= Records provided =
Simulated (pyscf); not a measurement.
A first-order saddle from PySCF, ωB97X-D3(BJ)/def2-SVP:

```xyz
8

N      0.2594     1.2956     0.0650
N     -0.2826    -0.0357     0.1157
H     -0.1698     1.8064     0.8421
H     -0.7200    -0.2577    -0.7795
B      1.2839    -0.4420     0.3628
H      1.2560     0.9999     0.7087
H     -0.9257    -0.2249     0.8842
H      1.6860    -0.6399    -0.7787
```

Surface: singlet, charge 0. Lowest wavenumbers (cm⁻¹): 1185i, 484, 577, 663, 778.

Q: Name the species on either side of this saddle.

= Work order =
Word for word, restate the lines of the data above that fall between the line holding "A first-order saddle" and the line holding "Surface: singlet, charge", inclusive, and no other lines.

= Exercise result =
A first-order saddle from PySCF, ωB97X-D3(BJ)/def2-SVP:

```xyz
8

N      0.2594     1.2956     0.0650
N     -0.2826    -0.0357     0.1157
H     -0.1698     1.8064     0.8421
H     -0.7200    -0.2577    -0.7795
B      1.2839    -0.4420     0.3628
H      1.2560     0.9999     0.7087
H     -0.9257    -0.2249     0.8842
H      1.6860    -0.6399    -0.7787
```

Surface: singlet, charge 0. Lowest wavenumbers (cm⁻¹): 1185i, 484, 577, 663, 778.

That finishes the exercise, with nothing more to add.